== WORK REQUEST ==
Every record, from first to last, should be retyped word for word.

== ENTRIES SUPPLIED ==
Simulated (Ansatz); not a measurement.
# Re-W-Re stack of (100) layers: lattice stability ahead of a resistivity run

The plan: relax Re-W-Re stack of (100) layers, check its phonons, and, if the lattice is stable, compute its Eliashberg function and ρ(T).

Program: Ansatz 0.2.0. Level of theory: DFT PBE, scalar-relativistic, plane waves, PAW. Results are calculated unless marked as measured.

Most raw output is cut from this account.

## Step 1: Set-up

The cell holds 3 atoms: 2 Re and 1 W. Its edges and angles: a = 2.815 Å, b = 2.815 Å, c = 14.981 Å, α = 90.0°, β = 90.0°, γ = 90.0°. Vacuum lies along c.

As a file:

== RESPONSE BOX ==
Simulated (Ansatz); not a measurement.
# Re-W-Re stack of (100) layers: lattice stability ahead of a resistivity run

The plan: relax Re-W-Re stack of (100) layers, check its phonons, and, if the lattice is stable, compute its Eliashberg function and ρ(T).

Program: Ansatz 0.2.0. Level of theory: DFT PBE, scalar-relativistic, plane waves, PAW. Results are calculated unless marked as measured.

Most raw output is cut from this account.

## Step 1: Set-up

The cell holds 3 atoms: 2 Re and 1 W. Its edges and angles: a = 2.815 Å, b = 2.815 Å, c = 14.981 Å, α = 90.0°, β = 90.0°, γ = 90.0°. Vacuum lies along c.

As a file:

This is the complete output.